INFORMATION GIVEN:
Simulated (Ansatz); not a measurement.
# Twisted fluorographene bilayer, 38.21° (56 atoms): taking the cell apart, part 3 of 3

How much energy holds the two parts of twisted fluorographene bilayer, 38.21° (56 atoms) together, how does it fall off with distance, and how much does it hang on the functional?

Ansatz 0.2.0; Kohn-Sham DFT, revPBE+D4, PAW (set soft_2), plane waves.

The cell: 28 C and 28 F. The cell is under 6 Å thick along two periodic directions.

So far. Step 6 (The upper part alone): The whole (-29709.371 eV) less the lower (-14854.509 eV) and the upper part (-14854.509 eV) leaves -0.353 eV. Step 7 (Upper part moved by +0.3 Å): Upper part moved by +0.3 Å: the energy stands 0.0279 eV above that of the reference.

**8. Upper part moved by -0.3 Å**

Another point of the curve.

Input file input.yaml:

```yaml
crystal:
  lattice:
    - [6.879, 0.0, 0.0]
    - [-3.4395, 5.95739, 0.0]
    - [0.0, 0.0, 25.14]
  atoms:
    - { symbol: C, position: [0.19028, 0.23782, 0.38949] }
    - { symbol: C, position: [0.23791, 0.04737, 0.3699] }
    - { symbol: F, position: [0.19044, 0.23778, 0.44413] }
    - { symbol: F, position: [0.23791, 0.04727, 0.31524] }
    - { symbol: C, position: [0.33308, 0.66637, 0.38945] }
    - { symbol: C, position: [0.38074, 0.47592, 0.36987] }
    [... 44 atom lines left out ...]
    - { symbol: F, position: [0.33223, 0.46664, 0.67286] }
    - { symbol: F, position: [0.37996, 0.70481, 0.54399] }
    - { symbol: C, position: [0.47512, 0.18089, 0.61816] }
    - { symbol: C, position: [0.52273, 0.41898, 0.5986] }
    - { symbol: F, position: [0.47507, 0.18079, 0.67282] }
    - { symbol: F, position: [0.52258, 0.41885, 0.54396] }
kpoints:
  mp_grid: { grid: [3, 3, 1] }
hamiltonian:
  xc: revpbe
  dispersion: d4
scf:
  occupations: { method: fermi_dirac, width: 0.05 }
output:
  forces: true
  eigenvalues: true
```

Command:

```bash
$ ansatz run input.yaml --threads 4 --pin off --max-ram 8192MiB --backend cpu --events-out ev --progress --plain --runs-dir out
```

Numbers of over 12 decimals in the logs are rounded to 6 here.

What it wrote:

ACTIVITY: Using the data above, extract exactly the lines from the one that holds "The cell: 28" to the one that holds "Numbers of over", both ends included, and no others.

SOLUTION:
The cell: 28 C and 28 F. The cell is under 6 Å thick along two periodic directions.

So far. Step 6 (The upper part alone): The whole (-29709.371 eV) less the lower (-14854.509 eV) and the upper part (-14854.509 eV) leaves -0.353 eV. Step 7 (Upper part moved by +0.3 Å): Upper part moved by +0.3 Å: the energy stands 0.0279 eV above that of the reference.

**8. Upper part moved by -0.3 Å**

Another point of the curve.

Input file input.yaml:

```yaml
crystal:
  lattice:
    - [6.879, 0.0, 0.0]
    - [-3.4395, 5.95739, 0.0]
    - [0.0, 0.0, 25.14]
  atoms:
    - { symbol: C, position: [0.19028, 0.23782, 0.38949] }
    - { symbol: C, position: [0.23791, 0.04737, 0.3699] }
    - { symbol: F, position: [0.19044, 0.23778, 0.44413] }
    - { symbol: F, position: [0.23791, 0.04727, 0.31524] }
    - { symbol: C, position: [0.33308, 0.66637, 0.38945] }
    - { symbol: C, position: [0.38074, 0.47592, 0.36987] }
    [... 44 atom lines left out ...]
    - { symbol: F, position: [0.33223, 0.46664, 0.67286] }
    - { symbol: F, position: [0.37996, 0.70481, 0.54399] }
    - { symbol: C, position: [0.47512, 0.18089, 0.61816] }
    - { symbol: C, position: [0.52273, 0.41898, 0.5986] }
    - { symbol: F, position: [0.47507, 0.18079, 0.67282] }
    - { symbol: F, position: [0.52258, 0.41885, 0.54396] }
kpoints:
  mp_grid: { grid: [3, 3, 1] }
hamiltonian:
  xc: revpbe
  dispersion: d4
scf:
  occupations: { method: fermi_dirac, width: 0.05 }
output:
  forces: true
  eigenvalues: true
```

Command:

```bash
$ ansatz run input.yaml --threads 4 --pin off --max-ram 8192MiB --backend cpu --events-out ev --progress --plain --runs-dir out
```

Numbers of over 12 decimals in the logs are rounded to 6 here.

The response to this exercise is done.